Return only what lies between the first line of the entries and the line containing "Potentials or basis: VASP", both lines included.

+--

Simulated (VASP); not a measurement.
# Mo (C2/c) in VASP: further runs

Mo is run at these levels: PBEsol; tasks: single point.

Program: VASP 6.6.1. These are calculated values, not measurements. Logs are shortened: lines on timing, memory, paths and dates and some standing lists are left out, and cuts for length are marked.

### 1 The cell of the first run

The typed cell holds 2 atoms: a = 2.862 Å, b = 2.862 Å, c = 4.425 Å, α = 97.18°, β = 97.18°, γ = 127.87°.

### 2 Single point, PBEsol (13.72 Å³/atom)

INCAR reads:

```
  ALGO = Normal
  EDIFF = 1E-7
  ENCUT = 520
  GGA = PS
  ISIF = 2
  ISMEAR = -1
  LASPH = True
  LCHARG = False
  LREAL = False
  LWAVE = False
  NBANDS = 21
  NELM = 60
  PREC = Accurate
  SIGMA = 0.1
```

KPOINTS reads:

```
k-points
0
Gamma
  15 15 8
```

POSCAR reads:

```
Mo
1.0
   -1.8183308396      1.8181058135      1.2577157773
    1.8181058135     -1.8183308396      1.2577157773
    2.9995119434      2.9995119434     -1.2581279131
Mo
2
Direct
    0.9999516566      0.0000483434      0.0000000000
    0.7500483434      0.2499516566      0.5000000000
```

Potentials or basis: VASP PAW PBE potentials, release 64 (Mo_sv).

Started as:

+--

SOLUTION —
Simulated (VASP); not a measurement.
# Mo (C2/c) in VASP: further runs

Mo is run at these levels: PBEsol; tasks: single point.

Program: VASP 6.6.1. These are calculated values, not measurements. Logs are shortened: lines on timing, memory, paths and dates and some standing lists are left out, and cuts for length are marked.

### 1 The cell of the first run

The typed cell holds 2 atoms: a = 2.862 Å, b = 2.862 Å, c = 4.425 Å, α = 97.18°, β = 97.18°, γ = 127.87°.

### 2 Single point, PBEsol (13.72 Å³/atom)

INCAR reads:

```
  ALGO = Normal
  EDIFF = 1E-7
  ENCUT = 520
  GGA = PS
  ISIF = 2
  ISMEAR = -1
  LASPH = True
  LCHARG = False
  LREAL = False
  LWAVE = False
  NBANDS = 21
  NELM = 60
  PREC = Accurate
  SIGMA = 0.1
```

KPOINTS reads:

```
k-points
0
Gamma
  15 15 8
```

POSCAR reads:

```
Mo
1.0
   -1.8183308396      1.8181058135      1.2577157773
    1.8181058135     -1.8183308396      1.2577157773
    2.9995119434      2.9995119434     -1.2581279131
Mo
2
Direct
    0.9999516566      0.0000483434      0.0000000000
    0.7500483434      0.2499516566      0.5000000000
```

Potentials or basis: VASP PAW PBE potentials, release 64 (Mo_sv).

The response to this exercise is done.